## BRIEF
Copy the data exactly from the line that contains "Quantity | Value |" through the line that contains "B (4.375 Å)", keeping both end lines and leaving out everything else.

## RECORDS SHOWN
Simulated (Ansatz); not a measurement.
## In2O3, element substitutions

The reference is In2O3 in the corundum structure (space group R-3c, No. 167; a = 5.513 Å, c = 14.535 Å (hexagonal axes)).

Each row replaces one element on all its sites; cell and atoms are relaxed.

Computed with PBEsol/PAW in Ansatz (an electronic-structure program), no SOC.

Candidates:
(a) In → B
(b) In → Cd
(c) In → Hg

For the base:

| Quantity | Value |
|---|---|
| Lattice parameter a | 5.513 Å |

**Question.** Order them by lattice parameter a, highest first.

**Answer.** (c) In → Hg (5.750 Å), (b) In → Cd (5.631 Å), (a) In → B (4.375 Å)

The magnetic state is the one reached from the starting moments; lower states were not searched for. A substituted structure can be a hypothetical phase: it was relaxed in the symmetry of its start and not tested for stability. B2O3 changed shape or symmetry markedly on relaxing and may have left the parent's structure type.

## TASK OUTPUT
| Quantity | Value |
|---|---|
| Lattice parameter a | 5.513 Å |

**Question.** Order them by lattice parameter a, highest first.

**Answer.** (c) In → Hg (5.750 Å), (b) In → Cd (5.631 Å), (a) In → B (4.375 Å)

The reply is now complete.